#### [ASSIGNMENT]
Repeat exactly, please, the lines that begin at the start of the listing and end at the line holding "# Where the".

#### [SUPPLIED RECORDS]
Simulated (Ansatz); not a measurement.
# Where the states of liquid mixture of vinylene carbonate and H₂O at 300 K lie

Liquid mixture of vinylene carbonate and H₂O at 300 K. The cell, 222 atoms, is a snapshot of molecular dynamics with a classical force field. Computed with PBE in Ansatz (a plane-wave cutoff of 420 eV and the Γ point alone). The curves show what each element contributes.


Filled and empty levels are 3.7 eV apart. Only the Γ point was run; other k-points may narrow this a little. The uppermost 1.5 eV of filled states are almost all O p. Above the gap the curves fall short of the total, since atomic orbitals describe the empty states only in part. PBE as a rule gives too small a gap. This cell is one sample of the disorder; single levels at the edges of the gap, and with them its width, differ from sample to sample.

#### [WRITTEN SOLUTION]
Simulated (Ansatz); not a measurement.
# Where the states of liquid mixture of vinylene carbonate and H₂O at 300 K lie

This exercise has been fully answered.